§ **Brief**
As the lines appear below, please set them down exactly, starting at the first and finishing with the one containing "# Cu2Sc3C2P4, a".

§ **Entries provided**
========================================

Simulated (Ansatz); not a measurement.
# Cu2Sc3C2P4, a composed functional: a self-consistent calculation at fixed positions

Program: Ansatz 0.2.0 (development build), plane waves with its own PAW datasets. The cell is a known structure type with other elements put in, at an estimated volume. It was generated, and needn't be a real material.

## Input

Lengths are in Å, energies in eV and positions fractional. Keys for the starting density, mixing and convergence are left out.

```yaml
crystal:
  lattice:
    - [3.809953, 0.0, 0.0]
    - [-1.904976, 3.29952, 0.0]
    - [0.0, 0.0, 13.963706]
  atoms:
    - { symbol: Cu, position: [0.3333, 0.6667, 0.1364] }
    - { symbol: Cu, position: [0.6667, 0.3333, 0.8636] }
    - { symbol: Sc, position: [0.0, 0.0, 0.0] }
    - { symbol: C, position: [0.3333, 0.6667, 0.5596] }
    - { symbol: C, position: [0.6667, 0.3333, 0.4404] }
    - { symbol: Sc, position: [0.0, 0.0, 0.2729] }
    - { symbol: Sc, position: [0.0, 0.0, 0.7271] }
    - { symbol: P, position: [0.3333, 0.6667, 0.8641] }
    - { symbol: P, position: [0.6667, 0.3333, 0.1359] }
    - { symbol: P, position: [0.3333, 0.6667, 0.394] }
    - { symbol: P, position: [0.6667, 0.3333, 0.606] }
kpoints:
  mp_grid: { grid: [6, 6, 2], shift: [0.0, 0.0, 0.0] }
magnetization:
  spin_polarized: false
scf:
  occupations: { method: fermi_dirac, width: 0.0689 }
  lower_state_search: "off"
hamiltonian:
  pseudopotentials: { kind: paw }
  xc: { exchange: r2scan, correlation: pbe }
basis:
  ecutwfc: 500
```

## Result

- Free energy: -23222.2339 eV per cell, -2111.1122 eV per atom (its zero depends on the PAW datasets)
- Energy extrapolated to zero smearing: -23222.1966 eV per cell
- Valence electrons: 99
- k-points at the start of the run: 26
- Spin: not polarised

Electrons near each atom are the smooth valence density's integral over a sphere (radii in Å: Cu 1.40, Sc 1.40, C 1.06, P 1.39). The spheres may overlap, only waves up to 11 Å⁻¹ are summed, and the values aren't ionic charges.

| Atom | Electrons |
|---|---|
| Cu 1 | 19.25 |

========================================

§ **Exercise output**
Simulated (Ansatz); not a measurement.
# Cu2Sc3C2P4, a composed functional: a self-consistent calculation at fixed positions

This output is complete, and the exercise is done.